- _PROVIDED MATERIAL_:
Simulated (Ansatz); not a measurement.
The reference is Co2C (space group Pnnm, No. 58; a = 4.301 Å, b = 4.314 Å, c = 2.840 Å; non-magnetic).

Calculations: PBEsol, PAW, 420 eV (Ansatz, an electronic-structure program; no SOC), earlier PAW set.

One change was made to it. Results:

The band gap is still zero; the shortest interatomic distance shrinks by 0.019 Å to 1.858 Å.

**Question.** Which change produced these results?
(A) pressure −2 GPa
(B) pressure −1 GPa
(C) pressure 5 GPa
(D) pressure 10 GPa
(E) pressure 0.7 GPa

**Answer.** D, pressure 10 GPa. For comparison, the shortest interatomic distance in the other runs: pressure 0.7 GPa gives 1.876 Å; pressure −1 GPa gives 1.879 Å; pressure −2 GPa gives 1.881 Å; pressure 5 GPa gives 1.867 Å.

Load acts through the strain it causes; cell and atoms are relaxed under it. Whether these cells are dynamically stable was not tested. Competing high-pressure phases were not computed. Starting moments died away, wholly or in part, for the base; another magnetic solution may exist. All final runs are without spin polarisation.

- _ASSIGNED TASK_: Copy out the whole listing exactly as written.

- _ANSWER SPACE_:
Simulated (Ansatz); not a measurement.
The reference is Co2C (space group Pnnm, No. 58; a = 4.301 Å, b = 4.314 Å, c = 2.840 Å; non-magnetic).

Calculations: PBEsol, PAW, 420 eV (Ansatz, an electronic-structure program; no SOC), earlier PAW set.

One change was made to it. Results:

The band gap is still zero; the shortest interatomic distance shrinks by 0.019 Å to 1.858 Å.

**Question.** Which change produced these results?
(A) pressure −2 GPa
(B) pressure −1 GPa
(C) pressure 5 GPa
(D) pressure 10 GPa
(E) pressure 0.7 GPa

**Answer.** D, pressure 10 GPa. For comparison, the shortest interatomic distance in the other runs: pressure 0.7 GPa gives 1.876 Å; pressure −1 GPa gives 1.879 Å; pressure −2 GPa gives 1.881 Å; pressure 5 GPa gives 1.867 Å.

Load acts through the strain it causes; cell and atoms are relaxed under it. Whether these cells are dynamically stable was not tested. Competing high-pressure phases were not computed. Starting moments died away, wholly or in part, for the base; another magnetic solution may exist. All final runs are without spin polarisation.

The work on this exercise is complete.